# RECORDS SHOWN
Segment Open

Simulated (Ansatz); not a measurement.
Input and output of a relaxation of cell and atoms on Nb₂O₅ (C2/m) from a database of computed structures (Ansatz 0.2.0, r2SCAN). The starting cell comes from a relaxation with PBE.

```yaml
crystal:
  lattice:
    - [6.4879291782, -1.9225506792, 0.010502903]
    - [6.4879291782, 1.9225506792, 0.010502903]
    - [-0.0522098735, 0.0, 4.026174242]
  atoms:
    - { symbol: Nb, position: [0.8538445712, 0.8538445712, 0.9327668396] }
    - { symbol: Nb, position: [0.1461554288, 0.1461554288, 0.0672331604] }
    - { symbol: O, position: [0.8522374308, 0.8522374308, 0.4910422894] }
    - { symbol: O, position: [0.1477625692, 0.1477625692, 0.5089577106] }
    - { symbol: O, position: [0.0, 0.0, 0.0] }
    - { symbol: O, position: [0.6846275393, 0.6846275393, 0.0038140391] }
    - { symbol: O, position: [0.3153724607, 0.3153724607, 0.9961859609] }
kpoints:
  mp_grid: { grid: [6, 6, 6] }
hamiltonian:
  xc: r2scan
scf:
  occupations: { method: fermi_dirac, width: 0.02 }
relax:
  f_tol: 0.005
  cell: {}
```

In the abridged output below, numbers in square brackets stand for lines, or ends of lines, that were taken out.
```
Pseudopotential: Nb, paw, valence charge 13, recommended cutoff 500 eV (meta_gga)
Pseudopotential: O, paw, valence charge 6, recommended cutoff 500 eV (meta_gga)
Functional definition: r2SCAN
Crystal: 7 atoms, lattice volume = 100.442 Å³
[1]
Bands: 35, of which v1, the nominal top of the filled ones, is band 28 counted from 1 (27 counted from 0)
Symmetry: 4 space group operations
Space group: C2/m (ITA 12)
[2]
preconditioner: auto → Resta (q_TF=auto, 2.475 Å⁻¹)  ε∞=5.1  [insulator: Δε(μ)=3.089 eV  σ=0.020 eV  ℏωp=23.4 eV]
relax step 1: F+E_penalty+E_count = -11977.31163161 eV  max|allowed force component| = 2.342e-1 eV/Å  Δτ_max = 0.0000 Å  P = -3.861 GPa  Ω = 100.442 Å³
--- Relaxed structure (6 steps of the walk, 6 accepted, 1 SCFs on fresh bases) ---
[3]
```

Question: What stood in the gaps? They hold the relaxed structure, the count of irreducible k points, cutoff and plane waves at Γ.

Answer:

Segment Closed

# ACTION ITEM
Give back exactly the lines from the first line of the records through the line holding "Question: What stood", including both of those lines and leaving out all others.

# WRITTEN RESPONSE
Simulated (Ansatz); not a measurement.
Input and output of a relaxation of cell and atoms on Nb₂O₅ (C2/m) from a database of computed structures (Ansatz 0.2.0, r2SCAN). The starting cell comes from a relaxation with PBE.

```yaml
crystal:
  lattice:
    - [6.4879291782, -1.9225506792, 0.010502903]
    - [6.4879291782, 1.9225506792, 0.010502903]
    - [-0.0522098735, 0.0, 4.026174242]
  atoms:
    - { symbol: Nb, position: [0.8538445712, 0.8538445712, 0.9327668396] }
    - { symbol: Nb, position: [0.1461554288, 0.1461554288, 0.0672331604] }
    - { symbol: O, position: [0.8522374308, 0.8522374308, 0.4910422894] }
    - { symbol: O, position: [0.1477625692, 0.1477625692, 0.5089577106] }
    - { symbol: O, position: [0.0, 0.0, 0.0] }
    - { symbol: O, position: [0.6846275393, 0.6846275393, 0.0038140391] }
    - { symbol: O, position: [0.3153724607, 0.3153724607, 0.9961859609] }
kpoints:
  mp_grid: { grid: [6, 6, 6] }
hamiltonian:
  xc: r2scan
scf:
  occupations: { method: fermi_dirac, width: 0.02 }
relax:
  f_tol: 0.005
  cell: {}
```

In the abridged output below, numbers in square brackets stand for lines, or ends of lines, that were taken out.
```
Pseudopotential: Nb, paw, valence charge 13, recommended cutoff 500 eV (meta_gga)
Pseudopotential: O, paw, valence charge 6, recommended cutoff 500 eV (meta_gga)
Functional definition: r2SCAN
Crystal: 7 atoms, lattice volume = 100.442 Å³
[1]
Bands: 35, of which v1, the nominal top of the filled ones, is band 28 counted from 1 (27 counted from 0)
Symmetry: 4 space group operations
Space group: C2/m (ITA 12)
[2]
preconditioner: auto → Resta (q_TF=auto, 2.475 Å⁻¹)  ε∞=5.1  [insulator: Δε(μ)=3.089 eV  σ=0.020 eV  ℏωp=23.4 eV]
relax step 1: F+E_penalty+E_count = -11977.31163161 eV  max|allowed force component| = 2.342e-1 eV/Å  Δτ_max = 0.0000 Å  P = -3.861 GPa  Ω = 100.442 Å³
--- Relaxed structure (6 steps of the walk, 6 accepted, 1 SCFs on fresh bases) ---
[3]
```

Question: What stood in the gaps? They hold the relaxed structure, the count of irreducible k points, cutoff and plane waves at Γ.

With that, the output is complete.